Work task
Repeat, exactly as written, the lines of the records below from the first through the line with "Q: Order the", but none past it.

Source data
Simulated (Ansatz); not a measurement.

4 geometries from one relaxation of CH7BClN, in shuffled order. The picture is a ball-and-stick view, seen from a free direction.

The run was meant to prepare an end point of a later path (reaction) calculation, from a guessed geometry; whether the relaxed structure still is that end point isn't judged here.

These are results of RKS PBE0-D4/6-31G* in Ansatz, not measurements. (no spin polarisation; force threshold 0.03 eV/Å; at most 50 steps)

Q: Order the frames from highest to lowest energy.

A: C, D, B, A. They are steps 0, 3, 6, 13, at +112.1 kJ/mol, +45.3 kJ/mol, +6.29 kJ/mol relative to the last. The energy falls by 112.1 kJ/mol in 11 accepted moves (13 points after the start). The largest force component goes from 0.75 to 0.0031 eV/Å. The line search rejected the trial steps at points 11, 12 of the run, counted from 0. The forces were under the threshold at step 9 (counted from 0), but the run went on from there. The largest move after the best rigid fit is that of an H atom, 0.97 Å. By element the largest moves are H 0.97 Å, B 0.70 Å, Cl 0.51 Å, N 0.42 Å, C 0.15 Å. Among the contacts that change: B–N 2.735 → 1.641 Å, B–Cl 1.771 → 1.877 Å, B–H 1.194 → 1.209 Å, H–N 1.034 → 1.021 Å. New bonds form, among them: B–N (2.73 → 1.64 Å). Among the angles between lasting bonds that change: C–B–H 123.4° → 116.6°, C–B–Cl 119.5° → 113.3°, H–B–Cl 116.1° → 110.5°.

Response box
Simulated (Ansatz); not a measurement.

4 geometries from one relaxation of CH7BClN, in shuffled order. The picture is a ball-and-stick view, seen from a free direction.

The run was meant to prepare an end point of a later path (reaction) calculation, from a guessed geometry; whether the relaxed structure still is that end point isn't judged here.

These are results of RKS PBE0-D4/6-31G* in Ansatz, not measurements. (no spin polarisation; force threshold 0.03 eV/Å; at most 50 steps)

Q: Order the frames from highest to lowest energy.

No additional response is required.